◆ **ASSIGNMENT**
Transcribe the lines from the start of the data below through the line with "Subject: the formation", word for word and nothing more.

[[ GIVEN ENTRIES open ]]
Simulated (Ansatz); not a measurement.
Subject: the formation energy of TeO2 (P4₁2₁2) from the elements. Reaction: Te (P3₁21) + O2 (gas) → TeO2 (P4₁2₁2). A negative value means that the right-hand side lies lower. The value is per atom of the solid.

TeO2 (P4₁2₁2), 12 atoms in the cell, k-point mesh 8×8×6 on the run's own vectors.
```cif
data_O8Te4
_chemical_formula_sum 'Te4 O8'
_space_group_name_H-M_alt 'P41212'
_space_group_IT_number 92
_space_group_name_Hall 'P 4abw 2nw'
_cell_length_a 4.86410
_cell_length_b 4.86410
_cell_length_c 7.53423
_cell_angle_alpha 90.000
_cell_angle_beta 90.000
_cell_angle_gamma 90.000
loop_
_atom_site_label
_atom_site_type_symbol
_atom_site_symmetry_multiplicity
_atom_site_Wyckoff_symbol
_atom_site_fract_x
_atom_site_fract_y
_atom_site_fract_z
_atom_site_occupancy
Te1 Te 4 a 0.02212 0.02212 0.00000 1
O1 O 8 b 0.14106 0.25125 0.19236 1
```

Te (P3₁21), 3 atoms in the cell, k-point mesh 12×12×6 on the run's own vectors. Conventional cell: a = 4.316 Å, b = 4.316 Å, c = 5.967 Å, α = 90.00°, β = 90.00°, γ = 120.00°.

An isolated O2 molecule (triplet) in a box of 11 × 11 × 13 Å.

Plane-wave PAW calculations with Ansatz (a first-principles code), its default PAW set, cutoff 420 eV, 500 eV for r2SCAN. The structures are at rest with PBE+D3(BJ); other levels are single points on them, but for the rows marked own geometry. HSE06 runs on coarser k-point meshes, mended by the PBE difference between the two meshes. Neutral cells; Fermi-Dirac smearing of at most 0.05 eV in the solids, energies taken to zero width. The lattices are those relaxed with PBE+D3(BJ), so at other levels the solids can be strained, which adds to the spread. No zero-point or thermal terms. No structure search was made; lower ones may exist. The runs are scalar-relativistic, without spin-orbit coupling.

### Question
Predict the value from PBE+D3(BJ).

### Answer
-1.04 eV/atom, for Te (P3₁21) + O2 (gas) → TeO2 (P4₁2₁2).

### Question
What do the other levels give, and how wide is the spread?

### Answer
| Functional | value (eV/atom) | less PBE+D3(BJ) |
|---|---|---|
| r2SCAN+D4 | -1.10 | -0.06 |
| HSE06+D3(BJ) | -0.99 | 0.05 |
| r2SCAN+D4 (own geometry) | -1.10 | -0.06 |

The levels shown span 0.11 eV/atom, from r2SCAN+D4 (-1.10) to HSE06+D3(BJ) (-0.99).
[[ GIVEN ENTRIES closed ]]

◆ **SOLUTION**
Simulated (Ansatz); not a measurement.
Subject: the formation energy of TeO2 (P4₁2₁2) from the elements. Reaction: Te (P3₁21) + O2 (gas) → TeO2 (P4₁2₁2). A negative value means that the right-hand side lies lower. The value is per atom of the solid.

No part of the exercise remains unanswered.